The data must be returned in full, with no character altered.

(INPUT DATA):
···
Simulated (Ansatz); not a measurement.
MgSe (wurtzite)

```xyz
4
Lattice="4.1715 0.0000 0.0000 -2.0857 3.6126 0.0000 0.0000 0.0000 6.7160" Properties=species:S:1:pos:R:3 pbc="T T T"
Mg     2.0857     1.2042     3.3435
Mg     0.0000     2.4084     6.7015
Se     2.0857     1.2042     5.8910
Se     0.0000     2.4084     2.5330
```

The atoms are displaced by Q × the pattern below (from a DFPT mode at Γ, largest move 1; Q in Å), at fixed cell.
···

(WRITTEN SOLUTION):
Simulated (Ansatz); not a measurement.
MgSe (wurtzite)

```xyz
4
Lattice="4.1715 0.0000 0.0000 -2.0857 3.6126 0.0000 0.0000 0.0000 6.7160" Properties=species:S:1:pos:R:3 pbc="T T T"
Mg     2.0857     1.2042     3.3435
Mg     0.0000     2.4084     6.7015
Se     2.0857     1.2042     5.8910
Se     0.0000     2.4084     2.5330
```

The atoms are displaced by Q × the pattern below (from a DFPT mode at Γ, largest move 1; Q in Å), at fixed cell.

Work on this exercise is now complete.